Requirement
Please repeat the records below exactly, from the first line through the line containing "spin polarisation |", and nothing more.

Stored data
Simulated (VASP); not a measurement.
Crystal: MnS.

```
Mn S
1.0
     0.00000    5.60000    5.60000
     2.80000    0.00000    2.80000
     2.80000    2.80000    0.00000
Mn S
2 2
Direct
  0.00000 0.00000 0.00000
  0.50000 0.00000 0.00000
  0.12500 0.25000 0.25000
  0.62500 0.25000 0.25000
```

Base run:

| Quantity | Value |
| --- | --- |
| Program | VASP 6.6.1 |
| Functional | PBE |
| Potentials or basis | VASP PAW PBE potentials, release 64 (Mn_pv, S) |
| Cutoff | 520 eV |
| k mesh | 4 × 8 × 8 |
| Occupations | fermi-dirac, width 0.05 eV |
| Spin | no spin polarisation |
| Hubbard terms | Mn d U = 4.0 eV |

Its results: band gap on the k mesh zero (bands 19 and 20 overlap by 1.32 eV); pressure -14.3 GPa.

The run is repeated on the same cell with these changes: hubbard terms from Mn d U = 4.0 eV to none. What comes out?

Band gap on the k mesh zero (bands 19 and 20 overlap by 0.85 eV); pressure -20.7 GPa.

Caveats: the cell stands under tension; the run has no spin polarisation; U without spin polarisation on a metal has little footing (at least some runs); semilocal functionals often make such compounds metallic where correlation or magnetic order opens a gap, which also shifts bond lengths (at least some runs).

Response
Simulated (VASP); not a measurement.
Crystal: MnS.

```
Mn S
1.0
     0.00000    5.60000    5.60000
     2.80000    0.00000    2.80000
     2.80000    2.80000    0.00000
Mn S
2 2
Direct
  0.00000 0.00000 0.00000
  0.50000 0.00000 0.00000
  0.12500 0.25000 0.25000
  0.62500 0.25000 0.25000
```

Base run:

| Quantity | Value |
| --- | --- |
| Program | VASP 6.6.1 |
| Functional | PBE |
| Potentials or basis | VASP PAW PBE potentials, release 64 (Mn_pv, S) |
| Cutoff | 520 eV |
| k mesh | 4 × 8 × 8 |
| Occupations | fermi-dirac, width 0.05 eV |
| Spin | no spin polarisation |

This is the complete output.